> _Dataset content_:
————————

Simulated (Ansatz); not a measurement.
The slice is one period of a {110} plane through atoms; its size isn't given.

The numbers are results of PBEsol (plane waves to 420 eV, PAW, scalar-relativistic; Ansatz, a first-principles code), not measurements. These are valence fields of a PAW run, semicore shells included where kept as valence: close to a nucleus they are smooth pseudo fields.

————————

> _Assigned task_:
All of the records above are to be copied exactly.

> _Answer section_:
Simulated (Ansatz); not a measurement.
The slice is one period of a {110} plane through atoms; its size isn't given.

The numbers are results of PBEsol (plane waves to 420 eV, PAW, scalar-relativistic; Ansatz, a first-principles code), not measurements. These are valence fields of a PAW run, semicore shells included where kept as valence: close to a nucleus they are smooth pseudo fields.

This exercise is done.